#### Work request
Begin with the first line of the entries below. Copy each line exactly, stopping after the one that contains "Calculated with Ansatz".

####################

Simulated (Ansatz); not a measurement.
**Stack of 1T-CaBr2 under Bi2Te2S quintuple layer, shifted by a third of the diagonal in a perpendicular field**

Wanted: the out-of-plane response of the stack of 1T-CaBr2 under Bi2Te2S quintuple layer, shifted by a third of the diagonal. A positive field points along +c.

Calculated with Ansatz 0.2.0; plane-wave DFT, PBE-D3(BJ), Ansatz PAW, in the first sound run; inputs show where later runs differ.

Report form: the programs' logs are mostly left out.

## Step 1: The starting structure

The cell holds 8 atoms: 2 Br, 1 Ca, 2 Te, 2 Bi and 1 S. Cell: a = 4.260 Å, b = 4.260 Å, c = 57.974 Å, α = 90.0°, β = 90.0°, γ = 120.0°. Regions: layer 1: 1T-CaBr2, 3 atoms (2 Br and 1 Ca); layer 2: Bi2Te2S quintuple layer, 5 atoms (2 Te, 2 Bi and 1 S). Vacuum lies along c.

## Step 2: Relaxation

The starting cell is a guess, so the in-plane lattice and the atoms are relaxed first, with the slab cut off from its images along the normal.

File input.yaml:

####################

#### Written answer
Simulated (Ansatz); not a measurement.
**Stack of 1T-CaBr2 under Bi2Te2S quintuple layer, shifted by a third of the diagonal in a perpendicular field**

Wanted: the out-of-plane response of the stack of 1T-CaBr2 under Bi2Te2S quintuple layer, shifted by a third of the diagonal. A positive field points along +c.

Calculated with Ansatz 0.2.0; plane-wave DFT, PBE-D3(BJ), Ansatz PAW, in the first sound run; inputs show where later runs differ.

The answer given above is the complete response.